********

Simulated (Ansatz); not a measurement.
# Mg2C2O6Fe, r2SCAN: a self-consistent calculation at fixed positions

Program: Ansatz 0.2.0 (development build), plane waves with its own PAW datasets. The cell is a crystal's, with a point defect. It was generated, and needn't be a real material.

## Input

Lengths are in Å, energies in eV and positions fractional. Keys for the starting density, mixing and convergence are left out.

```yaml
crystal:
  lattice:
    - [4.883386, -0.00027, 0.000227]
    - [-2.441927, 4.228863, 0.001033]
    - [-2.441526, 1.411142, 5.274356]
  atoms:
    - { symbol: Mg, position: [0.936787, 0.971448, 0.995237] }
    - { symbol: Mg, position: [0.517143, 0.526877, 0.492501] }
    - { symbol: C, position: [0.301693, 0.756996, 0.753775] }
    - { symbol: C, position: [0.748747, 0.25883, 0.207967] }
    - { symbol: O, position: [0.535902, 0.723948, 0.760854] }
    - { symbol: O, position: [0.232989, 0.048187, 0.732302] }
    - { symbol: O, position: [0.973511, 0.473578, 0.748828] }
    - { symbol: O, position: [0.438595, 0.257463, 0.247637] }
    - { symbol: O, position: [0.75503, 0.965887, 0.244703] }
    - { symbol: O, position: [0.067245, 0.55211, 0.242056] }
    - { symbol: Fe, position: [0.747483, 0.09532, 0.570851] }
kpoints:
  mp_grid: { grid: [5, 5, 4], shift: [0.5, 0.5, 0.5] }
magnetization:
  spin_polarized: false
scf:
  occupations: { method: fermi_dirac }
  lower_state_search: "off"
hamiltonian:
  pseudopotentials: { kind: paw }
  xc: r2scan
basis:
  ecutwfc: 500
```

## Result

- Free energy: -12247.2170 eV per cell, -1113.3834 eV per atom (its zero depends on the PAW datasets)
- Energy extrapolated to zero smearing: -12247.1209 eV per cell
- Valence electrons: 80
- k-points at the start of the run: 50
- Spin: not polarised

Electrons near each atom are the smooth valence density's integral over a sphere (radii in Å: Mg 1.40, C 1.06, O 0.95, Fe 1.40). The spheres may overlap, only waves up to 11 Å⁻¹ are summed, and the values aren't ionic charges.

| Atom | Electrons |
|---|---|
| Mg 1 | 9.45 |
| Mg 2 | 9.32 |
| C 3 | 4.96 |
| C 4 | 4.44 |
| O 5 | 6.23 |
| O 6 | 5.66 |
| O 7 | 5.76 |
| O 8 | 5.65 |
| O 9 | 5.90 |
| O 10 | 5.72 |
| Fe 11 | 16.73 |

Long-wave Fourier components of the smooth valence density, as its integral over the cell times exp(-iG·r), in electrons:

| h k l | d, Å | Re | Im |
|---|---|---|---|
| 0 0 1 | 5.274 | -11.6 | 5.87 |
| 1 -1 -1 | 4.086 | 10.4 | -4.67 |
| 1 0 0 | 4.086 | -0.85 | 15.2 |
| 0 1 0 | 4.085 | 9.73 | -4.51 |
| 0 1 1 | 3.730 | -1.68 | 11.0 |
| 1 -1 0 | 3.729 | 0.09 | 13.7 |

********

*WORK REQUEST:* Repeat exactly the lines of the data from the first one through the line with "Electrons near each", both of them included.

*WRITTEN REPLY:*
Simulated (Ansatz); not a measurement.
# Mg2C2O6Fe, r2SCAN: a self-consistent calculation at fixed positions

Program: Ansatz 0.2.0 (development build), plane waves with its own PAW datasets. The cell is a crystal's, with a point defect. It was generated, and needn't be a real material.

## Input

Lengths are in Å, energies in eV and positions fractional. Keys for the starting density, mixing and convergence are left out.

```yaml
crystal:
  lattice:
    - [4.883386, -0.00027, 0.000227]
    - [-2.441927, 4.228863, 0.001033]
    - [-2.441526, 1.411142, 5.274356]
  atoms:
    - { symbol: Mg, position: [0.936787, 0.971448, 0.995237] }
    - { symbol: Mg, position: [0.517143, 0.526877, 0.492501] }
    - { symbol: C, position: [0.301693, 0.756996, 0.753775] }
    - { symbol: C, position: [0.748747, 0.25883, 0.207967] }
    - { symbol: O, position: [0.535902, 0.723948, 0.760854] }
    - { symbol: O, position: [0.232989, 0.048187, 0.732302] }
    - { symbol: O, position: [0.973511, 0.473578, 0.748828] }
    - { symbol: O, position: [0.438595, 0.257463, 0.247637] }
    - { symbol: O, position: [0.75503, 0.965887, 0.244703] }
    - { symbol: O, position: [0.067245, 0.55211, 0.242056] }
    - { symbol: Fe, position: [0.747483, 0.09532, 0.570851] }
kpoints:
  mp_grid: { grid: [5, 5, 4], shift: [0.5, 0.5, 0.5] }
magnetization:
  spin_polarized: false
scf:
  occupations: { method: fermi_dirac }
  lower_state_search: "off"
hamiltonian:
  pseudopotentials: { kind: paw }
  xc: r2scan
basis:
  ecutwfc: 500
```

## Result

- Free energy: -12247.2170 eV per cell, -1113.3834 eV per atom (its zero depends on the PAW datasets)
- Energy extrapolated to zero smearing: -12247.1209 eV per cell
- Valence electrons: 80
- k-points at the start of the run: 50
- Spin: not polarised

Electrons near each atom are the smooth valence density's integral over a sphere (radii in Å: Mg 1.40, C 1.06, O 0.95, Fe 1.40). The spheres may overlap, only waves up to 11 Å⁻¹ are summed, and the values aren't ionic charges.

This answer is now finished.